-------------------------
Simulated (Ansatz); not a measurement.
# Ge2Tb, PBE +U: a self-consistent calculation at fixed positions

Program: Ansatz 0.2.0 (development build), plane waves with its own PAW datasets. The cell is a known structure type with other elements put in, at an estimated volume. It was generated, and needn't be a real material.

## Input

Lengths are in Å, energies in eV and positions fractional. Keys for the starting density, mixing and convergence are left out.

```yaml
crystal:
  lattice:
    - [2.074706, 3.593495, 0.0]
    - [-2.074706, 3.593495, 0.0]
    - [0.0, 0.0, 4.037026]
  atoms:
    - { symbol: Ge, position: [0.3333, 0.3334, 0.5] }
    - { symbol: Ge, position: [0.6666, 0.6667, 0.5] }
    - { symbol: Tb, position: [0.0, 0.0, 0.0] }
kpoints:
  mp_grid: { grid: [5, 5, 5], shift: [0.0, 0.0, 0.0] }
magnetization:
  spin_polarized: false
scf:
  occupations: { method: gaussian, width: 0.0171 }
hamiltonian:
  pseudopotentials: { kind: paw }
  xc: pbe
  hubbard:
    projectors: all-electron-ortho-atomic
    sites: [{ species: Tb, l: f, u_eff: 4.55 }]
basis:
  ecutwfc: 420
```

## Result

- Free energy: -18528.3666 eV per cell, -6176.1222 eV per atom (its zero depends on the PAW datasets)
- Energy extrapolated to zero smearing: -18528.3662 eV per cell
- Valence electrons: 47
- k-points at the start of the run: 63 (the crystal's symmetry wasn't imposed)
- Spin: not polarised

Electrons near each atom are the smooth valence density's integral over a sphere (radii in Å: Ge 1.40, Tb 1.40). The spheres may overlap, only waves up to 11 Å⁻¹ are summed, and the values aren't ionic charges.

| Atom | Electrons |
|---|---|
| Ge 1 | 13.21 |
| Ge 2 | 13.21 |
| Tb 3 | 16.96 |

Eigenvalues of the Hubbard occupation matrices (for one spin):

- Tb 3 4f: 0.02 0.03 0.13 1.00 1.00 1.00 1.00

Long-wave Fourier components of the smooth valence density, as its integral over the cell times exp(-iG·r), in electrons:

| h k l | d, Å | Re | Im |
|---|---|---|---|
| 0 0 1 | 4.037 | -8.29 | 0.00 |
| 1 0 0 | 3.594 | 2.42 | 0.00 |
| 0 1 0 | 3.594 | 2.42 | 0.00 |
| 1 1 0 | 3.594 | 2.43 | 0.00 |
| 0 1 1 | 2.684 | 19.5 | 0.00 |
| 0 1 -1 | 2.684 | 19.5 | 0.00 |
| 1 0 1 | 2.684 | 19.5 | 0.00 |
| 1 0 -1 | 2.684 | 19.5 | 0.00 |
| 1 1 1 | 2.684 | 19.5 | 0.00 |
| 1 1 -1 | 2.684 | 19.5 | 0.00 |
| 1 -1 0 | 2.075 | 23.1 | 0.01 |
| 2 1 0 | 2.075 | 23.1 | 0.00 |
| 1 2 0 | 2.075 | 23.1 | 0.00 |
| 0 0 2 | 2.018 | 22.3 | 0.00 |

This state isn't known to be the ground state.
-------------------------

* [WORK ORDER]: Retype the listing above, word for word, from its first line to the line containing "23.1 | 0.01 |", both ends included.

* [ANSWER BOX]:
Simulated (Ansatz); not a measurement.
# Ge2Tb, PBE +U: a self-consistent calculation at fixed positions

Program: Ansatz 0.2.0 (development build), plane waves with its own PAW datasets. The cell is a known structure type with other elements put in, at an estimated volume. It was generated, and needn't be a real material.

## Input

Lengths are in Å, energies in eV and positions fractional. Keys for the starting density, mixing and convergence are left out.

```yaml
crystal:
  lattice:
    - [2.074706, 3.593495, 0.0]
    - [-2.074706, 3.593495, 0.0]
    - [0.0, 0.0, 4.037026]
  atoms:
    - { symbol: Ge, position: [0.3333, 0.3334, 0.5] }
    - { symbol: Ge, position: [0.6666, 0.6667, 0.5] }
    - { symbol: Tb, position: [0.0, 0.0, 0.0] }
kpoints:
  mp_grid: { grid: [5, 5, 5], shift: [0.0, 0.0, 0.0] }
magnetization:
  spin_polarized: false
scf:
  occupations: { method: gaussian, width: 0.0171 }
hamiltonian:
  pseudopotentials: { kind: paw }
  xc: pbe
  hubbard:
    projectors: all-electron-ortho-atomic
    sites: [{ species: Tb, l: f, u_eff: 4.55 }]
basis:
  ecutwfc: 420
```

## Result

- Free energy: -18528.3666 eV per cell, -6176.1222 eV per atom (its zero depends on the PAW datasets)
- Energy extrapolated to zero smearing: -18528.3662 eV per cell
- Valence electrons: 47
- k-points at the start of the run: 63 (the crystal's symmetry wasn't imposed)
- Spin: not polarised

Electrons near each atom are the smooth valence density's integral over a sphere (radii in Å: Ge 1.40, Tb 1.40). The spheres may overlap, only waves up to 11 Å⁻¹ are summed, and the values aren't ionic charges.

| Atom | Electrons |
|---|---|
| Ge 1 | 13.21 |
| Ge 2 | 13.21 |
| Tb 3 | 16.96 |

Eigenvalues of the Hubbard occupation matrices (for one spin):

- Tb 3 4f: 0.02 0.03 0.13 1.00 1.00 1.00 1.00

Long-wave Fourier components of the smooth valence density, as its integral over the cell times exp(-iG·r), in electrons:

| h k l | d, Å | Re | Im |
|---|---|---|---|
| 0 0 1 | 4.037 | -8.29 | 0.00 |
| 1 0 0 | 3.594 | 2.42 | 0.00 |
| 0 1 0 | 3.594 | 2.42 | 0.00 |
| 1 1 0 | 3.594 | 2.43 | 0.00 |
| 0 1 1 | 2.684 | 19.5 | 0.00 |
| 0 1 -1 | 2.684 | 19.5 | 0.00 |
| 1 0 1 | 2.684 | 19.5 | 0.00 |
| 1 0 -1 | 2.684 | 19.5 | 0.00 |
| 1 1 1 | 2.684 | 19.5 | 0.00 |
| 1 1 -1 | 2.684 | 19.5 | 0.00 |
| 1 -1 0 | 2.075 | 23.1 | 0.01 |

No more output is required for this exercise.